SUPPLIED RECORDS:
--- START ---

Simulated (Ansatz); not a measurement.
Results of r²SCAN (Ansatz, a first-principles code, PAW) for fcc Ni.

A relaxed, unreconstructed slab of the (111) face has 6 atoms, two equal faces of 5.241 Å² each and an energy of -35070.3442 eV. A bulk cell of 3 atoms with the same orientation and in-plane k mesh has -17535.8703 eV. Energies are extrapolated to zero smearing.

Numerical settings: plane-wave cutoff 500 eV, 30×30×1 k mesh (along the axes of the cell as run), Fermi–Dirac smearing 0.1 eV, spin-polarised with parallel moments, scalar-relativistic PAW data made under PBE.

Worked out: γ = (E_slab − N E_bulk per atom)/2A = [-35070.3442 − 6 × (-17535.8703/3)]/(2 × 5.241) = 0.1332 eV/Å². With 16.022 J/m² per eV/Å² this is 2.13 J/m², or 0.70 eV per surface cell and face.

--- END ---

All of the records above are to be returned exactly as they stand.

Simulated (Ansatz); not a measurement.
Results of r²SCAN (Ansatz, a first-principles code, PAW) for fcc Ni.

A relaxed, unreconstructed slab of the (111) face has 6 atoms, two equal faces of 5.241 Å² each and an energy of -35070.3442 eV. A bulk cell of 3 atoms with the same orientation and in-plane k mesh has -17535.8703 eV. Energies are extrapolated to zero smearing.

Numerical settings: plane-wave cutoff 500 eV, 30×30×1 k mesh (along the axes of the cell as run), Fermi–Dirac smearing 0.1 eV, spin-polarised with parallel moments, scalar-relativistic PAW data made under PBE.

Worked out: γ = (E_slab − N E_bulk per atom)/2A = [-35070.3442 − 6 × (-17535.8703/3)]/(2 × 5.241) = 0.1332 eV/Å². With 16.022 J/m² per eV/Å² this is 2.13 J/m², or 0.70 eV per surface cell and face.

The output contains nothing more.